ACTIVITY> Every record needs to be restated word for word.

══ SUPPLIED DATA ══

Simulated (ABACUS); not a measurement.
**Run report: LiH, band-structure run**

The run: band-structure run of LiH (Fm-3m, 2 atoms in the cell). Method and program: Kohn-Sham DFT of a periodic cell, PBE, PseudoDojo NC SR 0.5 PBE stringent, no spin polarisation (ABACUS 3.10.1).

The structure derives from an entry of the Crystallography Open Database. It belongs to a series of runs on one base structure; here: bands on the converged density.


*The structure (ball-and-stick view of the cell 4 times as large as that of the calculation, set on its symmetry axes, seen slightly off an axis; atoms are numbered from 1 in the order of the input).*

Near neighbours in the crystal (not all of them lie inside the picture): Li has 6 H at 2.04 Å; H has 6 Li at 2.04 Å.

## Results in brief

═══

WORKED SOLUTION>
Simulated (ABACUS); not a measurement.
**Run report: LiH, band-structure run**

The run: band-structure run of LiH (Fm-3m, 2 atoms in the cell). Method and program: Kohn-Sham DFT of a periodic cell, PBE, PseudoDojo NC SR 0.5 PBE stringent, no spin polarisation (ABACUS 3.10.1).

The structure derives from an entry of the Crystallography Open Database. It belongs to a series of runs on one base structure; here: bands on the converged density.


*The structure (ball-and-stick view of the cell 4 times as large as that of the calculation, set on its symmetry axes, seen slightly off an axis; atoms are numbered from 1 in the order of the input).*

Near neighbours in the crystal (not all of them lie inside the picture): Li has 6 H at 2.04 Å; H has 6 Li at 2.04 Å.

## Results in brief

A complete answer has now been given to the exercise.